Return the listing in full. Keep every word as it stands.

START Exercise data
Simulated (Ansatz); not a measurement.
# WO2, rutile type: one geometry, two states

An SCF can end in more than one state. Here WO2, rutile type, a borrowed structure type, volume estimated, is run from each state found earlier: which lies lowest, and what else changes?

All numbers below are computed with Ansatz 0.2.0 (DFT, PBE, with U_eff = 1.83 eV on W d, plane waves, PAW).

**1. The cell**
END Exercise data

* Exercise output
Simulated (Ansatz); not a measurement.
# WO2, rutile type: one geometry, two states

An SCF can end in more than one state. Here WO2, rutile type, a borrowed structure type, volume estimated, is run from each state found earlier: which lies lowest, and what else changes?

All numbers below are computed with Ansatz 0.2.0 (DFT, PBE, with U_eff = 1.83 eV on W d, plane waves, PAW).

**1. The cell**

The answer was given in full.